- **RECORDED INFORMATION**

══════════════════════════════

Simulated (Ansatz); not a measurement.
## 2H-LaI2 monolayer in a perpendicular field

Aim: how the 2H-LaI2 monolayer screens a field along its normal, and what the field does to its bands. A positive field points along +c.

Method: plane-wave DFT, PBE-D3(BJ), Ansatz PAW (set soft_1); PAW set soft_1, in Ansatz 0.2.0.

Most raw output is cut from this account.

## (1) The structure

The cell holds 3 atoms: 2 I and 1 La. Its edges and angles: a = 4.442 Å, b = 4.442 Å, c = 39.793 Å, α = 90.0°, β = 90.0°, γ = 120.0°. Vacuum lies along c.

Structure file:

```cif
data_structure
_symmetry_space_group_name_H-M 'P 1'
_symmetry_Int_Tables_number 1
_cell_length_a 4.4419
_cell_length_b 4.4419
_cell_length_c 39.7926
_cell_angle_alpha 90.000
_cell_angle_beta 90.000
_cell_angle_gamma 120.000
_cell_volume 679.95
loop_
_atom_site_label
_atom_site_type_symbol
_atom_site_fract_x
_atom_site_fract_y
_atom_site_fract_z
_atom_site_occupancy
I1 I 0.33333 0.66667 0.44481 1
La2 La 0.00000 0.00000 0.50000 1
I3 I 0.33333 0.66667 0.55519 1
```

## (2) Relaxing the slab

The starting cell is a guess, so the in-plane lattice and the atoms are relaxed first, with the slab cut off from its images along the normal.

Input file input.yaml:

══════════════════════════════

- **WORK ITEM**
Repeat, exactly and only, the lines from the beginning of the material through the line that contains "The cell holds".

- **REPLY**
Simulated (Ansatz); not a measurement.
## 2H-LaI2 monolayer in a perpendicular field

Aim: how the 2H-LaI2 monolayer screens a field along its normal, and what the field does to its bands. A positive field points along +c.

Method: plane-wave DFT, PBE-D3(BJ), Ansatz PAW (set soft_1); PAW set soft_1, in Ansatz 0.2.0.

Most raw output is cut from this account.

## (1) The structure

The cell holds 3 atoms: 2 I and 1 La. Its edges and angles: a = 4.442 Å, b = 4.442 Å, c = 39.793 Å, α = 90.0°, β = 90.0°, γ = 120.0°. Vacuum lies along c.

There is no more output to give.